◆ **ASSIGNMENT**: All of the data that follows should be retyped exactly as it appears.

◆ **DATASET RECORDS**:
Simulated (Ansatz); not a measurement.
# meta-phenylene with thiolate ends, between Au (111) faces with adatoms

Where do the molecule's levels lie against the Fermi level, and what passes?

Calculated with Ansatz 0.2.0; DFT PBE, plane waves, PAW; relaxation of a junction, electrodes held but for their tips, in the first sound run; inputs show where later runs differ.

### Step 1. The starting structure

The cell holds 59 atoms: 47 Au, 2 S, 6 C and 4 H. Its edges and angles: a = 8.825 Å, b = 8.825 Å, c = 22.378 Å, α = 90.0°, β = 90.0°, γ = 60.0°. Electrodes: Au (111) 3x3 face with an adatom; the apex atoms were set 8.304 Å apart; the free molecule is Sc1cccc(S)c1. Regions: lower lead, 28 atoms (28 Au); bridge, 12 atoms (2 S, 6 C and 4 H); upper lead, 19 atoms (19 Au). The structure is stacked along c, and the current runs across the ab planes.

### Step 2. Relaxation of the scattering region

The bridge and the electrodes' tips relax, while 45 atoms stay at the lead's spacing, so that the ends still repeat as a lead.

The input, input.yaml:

◆ **EXERCISE OUTPUT**:
Simulated (Ansatz); not a measurement.
# meta-phenylene with thiolate ends, between Au (111) faces with adatoms

Where do the molecule's levels lie against the Fermi level, and what passes?

Calculated with Ansatz 0.2.0; DFT PBE, plane waves, PAW; relaxation of a junction, electrodes held but for their tips, in the first sound run; inputs show where later runs differ.

### Step 1. The starting structure

The cell holds 59 atoms: 47 Au, 2 S, 6 C and 4 H. Its edges and angles: a = 8.825 Å, b = 8.825 Å, c = 22.378 Å, α = 90.0°, β = 90.0°, γ = 60.0°. Electrodes: Au (111) 3x3 face with an adatom; the apex atoms were set 8.304 Å apart; the free molecule is Sc1cccc(S)c1. Regions: lower lead, 28 atoms (28 Au); bridge, 12 atoms (2 S, 6 C and 4 H); upper lead, 19 atoms (19 Au). The structure is stacked along c, and the current runs across the ab planes.

### Step 2. Relaxation of the scattering region

The bridge and the electrodes' tips relax, while 45 atoms stay at the lead's spacing, so that the ends still repeat as a lead.

The input, input.yaml:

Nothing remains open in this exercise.